— EXERCISE —
The answer is a stretch of the material below, returned exactly: the line containing "B) atom 2 (Mn) moved by -0.075 Å along y", the line containing "A, uniaxial strain of +4.0 % along z", and all lines between.

— DATA TO EXAMINE —
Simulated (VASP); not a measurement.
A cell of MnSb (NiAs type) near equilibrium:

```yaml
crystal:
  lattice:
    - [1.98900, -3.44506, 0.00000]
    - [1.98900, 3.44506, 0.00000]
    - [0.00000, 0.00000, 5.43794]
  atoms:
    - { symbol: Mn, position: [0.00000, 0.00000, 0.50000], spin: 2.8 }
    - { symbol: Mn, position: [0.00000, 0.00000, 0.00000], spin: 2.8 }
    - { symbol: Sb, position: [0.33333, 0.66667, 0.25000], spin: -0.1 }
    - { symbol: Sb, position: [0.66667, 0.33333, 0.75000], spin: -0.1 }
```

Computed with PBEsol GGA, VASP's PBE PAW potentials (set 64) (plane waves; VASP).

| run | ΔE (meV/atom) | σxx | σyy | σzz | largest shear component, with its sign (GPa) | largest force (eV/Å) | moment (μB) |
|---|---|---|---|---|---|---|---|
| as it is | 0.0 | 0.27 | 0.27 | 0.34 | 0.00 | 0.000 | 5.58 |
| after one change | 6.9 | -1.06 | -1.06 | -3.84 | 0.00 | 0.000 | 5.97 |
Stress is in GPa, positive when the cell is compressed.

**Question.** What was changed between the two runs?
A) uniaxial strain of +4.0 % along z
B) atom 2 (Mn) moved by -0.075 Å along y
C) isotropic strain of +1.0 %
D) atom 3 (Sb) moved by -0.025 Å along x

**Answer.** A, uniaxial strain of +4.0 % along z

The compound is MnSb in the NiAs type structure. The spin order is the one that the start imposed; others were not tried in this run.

— EXERCISE OUTPUT —
B) atom 2 (Mn) moved by -0.075 Å along y
C) isotropic strain of +1.0 %
D) atom 3 (Sb) moved by -0.025 Å along x

**Answer.** A, uniaxial strain of +4.0 % along z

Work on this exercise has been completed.